_ _ _
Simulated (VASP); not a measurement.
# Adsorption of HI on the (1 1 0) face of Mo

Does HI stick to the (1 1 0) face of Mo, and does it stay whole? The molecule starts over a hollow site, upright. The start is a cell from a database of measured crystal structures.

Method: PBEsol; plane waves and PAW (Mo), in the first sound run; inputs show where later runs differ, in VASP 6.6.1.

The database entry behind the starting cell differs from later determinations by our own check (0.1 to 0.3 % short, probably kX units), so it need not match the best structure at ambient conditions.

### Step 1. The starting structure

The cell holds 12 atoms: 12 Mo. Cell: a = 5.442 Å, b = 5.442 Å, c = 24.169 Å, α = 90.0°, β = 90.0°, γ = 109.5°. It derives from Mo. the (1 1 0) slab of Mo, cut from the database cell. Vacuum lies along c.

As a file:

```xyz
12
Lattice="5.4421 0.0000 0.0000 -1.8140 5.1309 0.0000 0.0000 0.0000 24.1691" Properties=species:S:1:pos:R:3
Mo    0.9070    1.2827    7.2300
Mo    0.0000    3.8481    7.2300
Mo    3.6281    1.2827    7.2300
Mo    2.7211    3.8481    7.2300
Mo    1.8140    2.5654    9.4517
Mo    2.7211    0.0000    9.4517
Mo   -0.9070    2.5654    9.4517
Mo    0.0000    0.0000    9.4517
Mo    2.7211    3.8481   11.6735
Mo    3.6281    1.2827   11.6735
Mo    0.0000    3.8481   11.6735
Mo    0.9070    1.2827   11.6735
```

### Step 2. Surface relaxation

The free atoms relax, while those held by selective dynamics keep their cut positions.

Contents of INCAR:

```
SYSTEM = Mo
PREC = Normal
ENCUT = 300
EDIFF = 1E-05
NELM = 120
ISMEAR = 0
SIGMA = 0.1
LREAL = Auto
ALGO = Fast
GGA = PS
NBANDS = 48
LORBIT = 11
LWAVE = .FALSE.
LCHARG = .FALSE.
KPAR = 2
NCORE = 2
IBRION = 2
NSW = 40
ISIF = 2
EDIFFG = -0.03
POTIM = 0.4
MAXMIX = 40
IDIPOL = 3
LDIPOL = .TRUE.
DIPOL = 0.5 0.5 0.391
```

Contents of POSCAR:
_ _ _

BRIEF =>
Your reply is to repeat, unchanged, the lines above running from the one with "Method: PBEsol; plane" up to and including the one with "### Step 1. The starting structure".

TASK OUTPUT =>
Method: PBEsol; plane waves and PAW (Mo), in the first sound run; inputs show where later runs differ, in VASP 6.6.1.

The database entry behind the starting cell differs from later determinations by our own check (0.1 to 0.3 % short, probably kX units), so it need not match the best structure at ambient conditions.

### Step 1. The starting structure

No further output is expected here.